When you reach the line in the data below that contains "Answer: Zero (bands", please start repeating lines exactly, and stop after the line that contains "Question: Estimate the pressure.", repeating nothing else.

=== MATERIAL SUPPLIED ===
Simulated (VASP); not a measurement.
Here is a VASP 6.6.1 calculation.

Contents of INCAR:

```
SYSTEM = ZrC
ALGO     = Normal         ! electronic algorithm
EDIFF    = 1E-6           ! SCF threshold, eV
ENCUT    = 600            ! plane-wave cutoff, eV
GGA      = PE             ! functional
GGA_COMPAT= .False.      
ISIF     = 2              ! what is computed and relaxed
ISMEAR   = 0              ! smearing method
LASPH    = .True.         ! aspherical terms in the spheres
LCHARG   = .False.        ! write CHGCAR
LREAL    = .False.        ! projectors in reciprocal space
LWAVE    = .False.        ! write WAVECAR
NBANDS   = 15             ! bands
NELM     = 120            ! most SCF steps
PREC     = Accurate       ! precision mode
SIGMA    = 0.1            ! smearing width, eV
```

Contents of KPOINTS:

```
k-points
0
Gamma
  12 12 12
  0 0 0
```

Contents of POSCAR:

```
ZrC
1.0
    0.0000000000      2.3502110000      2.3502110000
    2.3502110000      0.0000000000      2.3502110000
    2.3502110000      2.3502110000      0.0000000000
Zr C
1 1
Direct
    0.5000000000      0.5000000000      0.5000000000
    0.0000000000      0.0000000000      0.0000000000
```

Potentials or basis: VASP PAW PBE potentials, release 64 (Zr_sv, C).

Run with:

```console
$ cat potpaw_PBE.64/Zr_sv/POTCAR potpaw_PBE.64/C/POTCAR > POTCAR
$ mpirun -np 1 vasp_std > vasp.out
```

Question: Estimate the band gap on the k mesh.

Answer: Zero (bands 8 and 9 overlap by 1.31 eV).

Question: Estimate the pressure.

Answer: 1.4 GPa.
===

▶ _ANSWER AREA_
Answer: Zero (bands 8 and 9 overlap by 1.31 eV).

Question: Estimate the pressure.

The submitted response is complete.